Dataset records:
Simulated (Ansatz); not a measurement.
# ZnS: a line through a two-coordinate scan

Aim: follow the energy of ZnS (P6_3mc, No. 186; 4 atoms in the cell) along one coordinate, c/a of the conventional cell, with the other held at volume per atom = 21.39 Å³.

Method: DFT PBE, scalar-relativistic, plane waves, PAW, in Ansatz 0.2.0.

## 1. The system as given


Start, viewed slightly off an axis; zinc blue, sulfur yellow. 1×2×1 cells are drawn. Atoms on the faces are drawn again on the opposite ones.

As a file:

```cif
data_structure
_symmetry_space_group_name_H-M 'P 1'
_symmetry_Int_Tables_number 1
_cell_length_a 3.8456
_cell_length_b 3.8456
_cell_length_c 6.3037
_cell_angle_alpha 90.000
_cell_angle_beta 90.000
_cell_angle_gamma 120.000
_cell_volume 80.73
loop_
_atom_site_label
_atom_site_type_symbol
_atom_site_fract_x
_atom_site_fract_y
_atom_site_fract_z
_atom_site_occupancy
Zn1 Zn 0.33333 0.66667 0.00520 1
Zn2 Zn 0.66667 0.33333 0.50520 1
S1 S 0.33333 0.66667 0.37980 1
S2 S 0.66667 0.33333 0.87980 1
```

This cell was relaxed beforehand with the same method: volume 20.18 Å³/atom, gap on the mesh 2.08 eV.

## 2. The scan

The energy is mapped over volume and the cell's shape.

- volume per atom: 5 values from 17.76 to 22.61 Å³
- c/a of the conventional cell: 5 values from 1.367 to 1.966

Activity: Transcribe the records exactly as they appear.

Worked solution:
Simulated (Ansatz); not a measurement.
# ZnS: a line through a two-coordinate scan

Aim: follow the energy of ZnS (P6_3mc, No. 186; 4 atoms in the cell) along one coordinate, c/a of the conventional cell, with the other held at volume per atom = 21.39 Å³.

Method: DFT PBE, scalar-relativistic, plane waves, PAW, in Ansatz 0.2.0.

## 1. The system as given


Start, viewed slightly off an axis; zinc blue, sulfur yellow. 1×2×1 cells are drawn. Atoms on the faces are drawn again on the opposite ones.

As a file:

```cif
data_structure
_symmetry_space_group_name_H-M 'P 1'
_symmetry_Int_Tables_number 1
_cell_length_a 3.8456
_cell_length_b 3.8456
_cell_length_c 6.3037
_cell_angle_alpha 90.000
_cell_angle_beta 90.000
_cell_angle_gamma 120.000
_cell_volume 80.73
loop_
_atom_site_label
_atom_site_type_symbol
_atom_site_fract_x
_atom_site_fract_y
_atom_site_fract_z
_atom_site_occupancy
Zn1 Zn 0.33333 0.66667 0.00520 1
Zn2 Zn 0.66667 0.33333 0.50520 1
S1 S 0.33333 0.66667 0.37980 1
S2 S 0.66667 0.33333 0.87980 1
```

This cell was relaxed beforehand with the same method: volume 20.18 Å³/atom, gap on the mesh 2.08 eV.

## 2. The scan

The energy is mapped over volume and the cell's shape.

- volume per atom: 5 values from 17.76 to 22.61 Å³
- c/a of the conventional cell: 5 values from 1.367 to 1.966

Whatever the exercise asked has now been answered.